→ Work instruction
Could you print every line from the first one of the records below through the line containing "1.105 | 214 |", with both included and nothing else?

→ Provided material
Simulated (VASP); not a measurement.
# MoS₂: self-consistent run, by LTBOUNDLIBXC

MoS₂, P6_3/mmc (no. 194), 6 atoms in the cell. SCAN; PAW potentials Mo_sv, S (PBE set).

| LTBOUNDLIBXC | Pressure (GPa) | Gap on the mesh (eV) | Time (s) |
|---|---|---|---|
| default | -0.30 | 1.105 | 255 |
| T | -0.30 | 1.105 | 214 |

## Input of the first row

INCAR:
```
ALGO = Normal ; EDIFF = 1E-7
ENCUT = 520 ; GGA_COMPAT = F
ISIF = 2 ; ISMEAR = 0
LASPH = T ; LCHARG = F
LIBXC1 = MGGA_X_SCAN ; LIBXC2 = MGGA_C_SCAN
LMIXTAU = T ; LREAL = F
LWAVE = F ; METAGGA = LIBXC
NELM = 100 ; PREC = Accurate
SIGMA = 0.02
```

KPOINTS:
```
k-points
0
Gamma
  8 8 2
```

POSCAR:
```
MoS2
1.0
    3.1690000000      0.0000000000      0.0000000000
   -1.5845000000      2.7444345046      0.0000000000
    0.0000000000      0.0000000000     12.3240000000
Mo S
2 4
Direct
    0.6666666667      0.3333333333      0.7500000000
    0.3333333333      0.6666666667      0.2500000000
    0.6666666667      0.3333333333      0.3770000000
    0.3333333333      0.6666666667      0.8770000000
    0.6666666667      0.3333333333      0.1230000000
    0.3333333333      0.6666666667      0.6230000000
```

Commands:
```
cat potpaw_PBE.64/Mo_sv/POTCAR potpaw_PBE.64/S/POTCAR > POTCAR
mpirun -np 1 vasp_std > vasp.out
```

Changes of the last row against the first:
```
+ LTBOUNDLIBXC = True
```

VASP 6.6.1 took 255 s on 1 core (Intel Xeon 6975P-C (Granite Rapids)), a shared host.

→ Task result
Simulated (VASP); not a measurement.
# MoS₂: self-consistent run, by LTBOUNDLIBXC

MoS₂, P6_3/mmc (no. 194), 6 atoms in the cell. SCAN; PAW potentials Mo_sv, S (PBE set).

| LTBOUNDLIBXC | Pressure (GPa) | Gap on the mesh (eV) | Time (s) |
|---|---|---|---|
| default | -0.30 | 1.105 | 255 |
| T | -0.30 | 1.105 | 214 |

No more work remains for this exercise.